▶ [Work item] Retype, exactly as they appear below, the lines between the line holding "Calculated with Ansatz: LiCoO2, relaxation" and the line holding "Space group R-3m", both ends included.

▶ [Provided information]
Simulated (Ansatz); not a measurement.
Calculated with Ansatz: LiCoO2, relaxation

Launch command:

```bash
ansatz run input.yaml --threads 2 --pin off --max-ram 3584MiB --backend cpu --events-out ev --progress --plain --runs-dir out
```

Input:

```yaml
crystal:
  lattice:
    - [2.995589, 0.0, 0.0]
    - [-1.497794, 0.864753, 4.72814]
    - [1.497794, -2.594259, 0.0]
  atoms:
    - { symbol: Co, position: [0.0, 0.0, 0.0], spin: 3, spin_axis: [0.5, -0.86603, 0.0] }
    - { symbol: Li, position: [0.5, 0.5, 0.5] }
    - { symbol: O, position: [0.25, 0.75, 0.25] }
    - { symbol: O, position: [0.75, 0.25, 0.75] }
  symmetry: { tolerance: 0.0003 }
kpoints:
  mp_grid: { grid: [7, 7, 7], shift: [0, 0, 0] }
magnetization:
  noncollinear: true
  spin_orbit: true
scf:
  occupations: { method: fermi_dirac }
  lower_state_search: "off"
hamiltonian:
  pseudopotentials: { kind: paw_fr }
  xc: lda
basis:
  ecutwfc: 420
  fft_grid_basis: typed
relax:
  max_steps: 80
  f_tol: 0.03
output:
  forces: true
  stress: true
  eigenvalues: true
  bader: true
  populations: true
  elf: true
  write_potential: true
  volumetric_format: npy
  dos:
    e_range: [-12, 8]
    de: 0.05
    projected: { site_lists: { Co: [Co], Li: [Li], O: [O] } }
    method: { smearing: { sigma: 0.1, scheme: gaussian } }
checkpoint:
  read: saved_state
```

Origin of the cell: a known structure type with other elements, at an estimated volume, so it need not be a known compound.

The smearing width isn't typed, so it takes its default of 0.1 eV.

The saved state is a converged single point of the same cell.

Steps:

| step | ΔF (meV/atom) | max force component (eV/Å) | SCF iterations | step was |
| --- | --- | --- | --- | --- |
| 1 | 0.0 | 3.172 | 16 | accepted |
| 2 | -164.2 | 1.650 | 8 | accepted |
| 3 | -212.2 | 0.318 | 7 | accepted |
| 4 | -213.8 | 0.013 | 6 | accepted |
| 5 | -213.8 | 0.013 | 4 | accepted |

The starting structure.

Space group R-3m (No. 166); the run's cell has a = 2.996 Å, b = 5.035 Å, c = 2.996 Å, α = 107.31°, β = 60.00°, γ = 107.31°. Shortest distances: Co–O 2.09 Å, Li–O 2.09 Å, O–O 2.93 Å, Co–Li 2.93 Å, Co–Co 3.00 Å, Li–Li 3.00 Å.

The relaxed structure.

▶ [Response box]
Calculated with Ansatz: LiCoO2, relaxation

Launch command:

```bash
ansatz run input.yaml --threads 2 --pin off --max-ram 3584MiB --backend cpu --events-out ev --progress --plain --runs-dir out
```

Input:

```yaml
crystal:
  lattice:
    - [2.995589, 0.0, 0.0]
    - [-1.497794, 0.864753, 4.72814]
    - [1.497794, -2.594259, 0.0]
  atoms:
    - { symbol: Co, position: [0.0, 0.0, 0.0], spin: 3, spin_axis: [0.5, -0.86603, 0.0] }
    - { symbol: Li, position: [0.5, 0.5, 0.5] }
    - { symbol: O, position: [0.25, 0.75, 0.25] }
    - { symbol: O, position: [0.75, 0.25, 0.75] }
  symmetry: { tolerance: 0.0003 }
kpoints:
  mp_grid: { grid: [7, 7, 7], shift: [0, 0, 0] }
magnetization:
  noncollinear: true
  spin_orbit: true
scf:
  occupations: { method: fermi_dirac }
  lower_state_search: "off"
hamiltonian:
  pseudopotentials: { kind: paw_fr }
  xc: lda
basis:
  ecutwfc: 420
  fft_grid_basis: typed
relax:
  max_steps: 80
  f_tol: 0.03
output:
  forces: true
  stress: true
  eigenvalues: true
  bader: true
  populations: true
  elf: true
  write_potential: true
  volumetric_format: npy
  dos:
    e_range: [-12, 8]
    de: 0.05
    projected: { site_lists: { Co: [Co], Li: [Li], O: [O] } }
    method: { smearing: { sigma: 0.1, scheme: gaussian } }
checkpoint:
  read: saved_state
```

Origin of the cell: a known structure type with other elements, at an estimated volume, so it need not be a known compound.

The smearing width isn't typed, so it takes its default of 0.1 eV.

The saved state is a converged single point of the same cell.

Steps:

| step | ΔF (meV/atom) | max force component (eV/Å) | SCF iterations | step was |
| --- | --- | --- | --- | --- |
| 1 | 0.0 | 3.172 | 16 | accepted |
| 2 | -164.2 | 1.650 | 8 | accepted |
| 3 | -212.2 | 0.318 | 7 | accepted |
| 4 | -213.8 | 0.013 | 6 | accepted |
| 5 | -213.8 | 0.013 | 4 | accepted |

The starting structure.

Space group R-3m (No. 166); the run's cell has a = 2.996 Å, b = 5.035 Å, c = 2.996 Å, α = 107.31°, β = 60.00°, γ = 107.31°. Shortest distances: Co–O 2.09 Å, Li–O 2.09 Å, O–O 2.93 Å, Co–Li 2.93 Å, Co–Co 3.00 Å, Li–Li 3.00 Å.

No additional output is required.